•••••

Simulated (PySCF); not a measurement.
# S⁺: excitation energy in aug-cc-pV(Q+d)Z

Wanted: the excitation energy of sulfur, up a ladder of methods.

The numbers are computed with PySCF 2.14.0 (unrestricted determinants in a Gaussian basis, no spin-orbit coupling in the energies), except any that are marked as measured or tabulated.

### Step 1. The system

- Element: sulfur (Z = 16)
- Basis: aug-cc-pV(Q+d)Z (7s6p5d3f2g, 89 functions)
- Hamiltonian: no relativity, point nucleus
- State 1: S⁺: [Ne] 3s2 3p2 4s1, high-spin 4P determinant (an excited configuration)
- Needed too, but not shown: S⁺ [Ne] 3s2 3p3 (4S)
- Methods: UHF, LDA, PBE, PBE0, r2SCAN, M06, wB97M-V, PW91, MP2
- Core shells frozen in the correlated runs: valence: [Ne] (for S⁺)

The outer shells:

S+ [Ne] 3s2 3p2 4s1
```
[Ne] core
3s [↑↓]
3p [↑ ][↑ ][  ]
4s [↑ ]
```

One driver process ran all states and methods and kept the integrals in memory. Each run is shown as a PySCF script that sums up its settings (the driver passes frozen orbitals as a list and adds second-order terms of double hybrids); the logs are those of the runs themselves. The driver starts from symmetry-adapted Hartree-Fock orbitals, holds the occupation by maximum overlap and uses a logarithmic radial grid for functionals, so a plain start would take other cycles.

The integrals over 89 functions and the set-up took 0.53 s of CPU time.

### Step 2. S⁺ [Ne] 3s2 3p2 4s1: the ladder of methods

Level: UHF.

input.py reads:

•••••

_Work item:_ Quote the listing above from its first line to the line with "- Hamiltonian: no relativity, point nucleus", inclusive, and add nothing.

_Answer section:_
Simulated (PySCF); not a measurement.
# S⁺: excitation energy in aug-cc-pV(Q+d)Z

Wanted: the excitation energy of sulfur, up a ladder of methods.

The numbers are computed with PySCF 2.14.0 (unrestricted determinants in a Gaussian basis, no spin-orbit coupling in the energies), except any that are marked as measured or tabulated.

### Step 1. The system

- Element: sulfur (Z = 16)
- Basis: aug-cc-pV(Q+d)Z (7s6p5d3f2g, 89 functions)
- Hamiltonian: no relativity, point nucleus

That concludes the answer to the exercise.